*RECORDED INFORMATION*:
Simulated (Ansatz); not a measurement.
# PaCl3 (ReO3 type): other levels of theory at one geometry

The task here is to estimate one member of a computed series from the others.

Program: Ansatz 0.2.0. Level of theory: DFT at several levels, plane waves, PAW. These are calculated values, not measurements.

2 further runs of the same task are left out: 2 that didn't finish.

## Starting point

*REQUIRED ACTION*: Give the listing again, exactly as it was written.

*EXERCISE RESPONSE*:
Simulated (Ansatz); not a measurement.
# PaCl3 (ReO3 type): other levels of theory at one geometry

The task here is to estimate one member of a computed series from the others.

Program: Ansatz 0.2.0. Level of theory: DFT at several levels, plane waves, PAW. These are calculated values, not measurements.

2 further runs of the same task are left out: 2 that didn't finish.

## Starting point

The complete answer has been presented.